■ **Work item**
Starting at the line containing "Item | Value |" and ending at the line containing "Hardware: 2 threads", print every line of the material below exactly, both ends included, and stop there.

■ **Given data**
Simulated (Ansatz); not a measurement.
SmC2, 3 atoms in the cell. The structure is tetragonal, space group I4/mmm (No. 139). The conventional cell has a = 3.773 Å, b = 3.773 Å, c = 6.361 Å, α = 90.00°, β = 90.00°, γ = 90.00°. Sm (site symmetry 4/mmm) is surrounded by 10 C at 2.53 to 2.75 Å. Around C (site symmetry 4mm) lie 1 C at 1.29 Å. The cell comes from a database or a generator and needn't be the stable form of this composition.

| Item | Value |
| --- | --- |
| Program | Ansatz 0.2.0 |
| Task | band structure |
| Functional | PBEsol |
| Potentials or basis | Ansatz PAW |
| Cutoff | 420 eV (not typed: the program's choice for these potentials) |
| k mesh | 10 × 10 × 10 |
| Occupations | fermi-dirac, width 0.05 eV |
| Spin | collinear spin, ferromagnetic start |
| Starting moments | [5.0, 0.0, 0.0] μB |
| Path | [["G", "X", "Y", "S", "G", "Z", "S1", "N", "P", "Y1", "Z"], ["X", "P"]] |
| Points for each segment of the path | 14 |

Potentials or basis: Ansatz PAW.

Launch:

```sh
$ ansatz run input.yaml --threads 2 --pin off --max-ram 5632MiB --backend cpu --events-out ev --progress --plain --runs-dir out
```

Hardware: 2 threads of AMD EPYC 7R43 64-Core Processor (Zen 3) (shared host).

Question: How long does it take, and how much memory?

■ **Written solution**
| Item | Value |
| --- | --- |
| Program | Ansatz 0.2.0 |
| Task | band structure |
| Functional | PBEsol |
| Potentials or basis | Ansatz PAW |
| Cutoff | 420 eV (not typed: the program's choice for these potentials) |
| k mesh | 10 × 10 × 10 |
| Occupations | fermi-dirac, width 0.05 eV |
| Spin | collinear spin, ferromagnetic start |
| Starting moments | [5.0, 0.0, 0.0] μB |
| Path | [["G", "X", "Y", "S", "G", "Z", "S1", "N", "P", "Y1", "Z"], ["X", "P"]] |
| Points for each segment of the path | 14 |

Potentials or basis: Ansatz PAW.

Launch:

```sh
$ ansatz run input.yaml --threads 2 --pin off --max-ram 5632MiB --backend cpu --events-out ev --progress --plain --runs-dir out
```

Hardware: 2 threads of AMD EPYC 7R43 64-Core Processor (Zen 3) (shared host).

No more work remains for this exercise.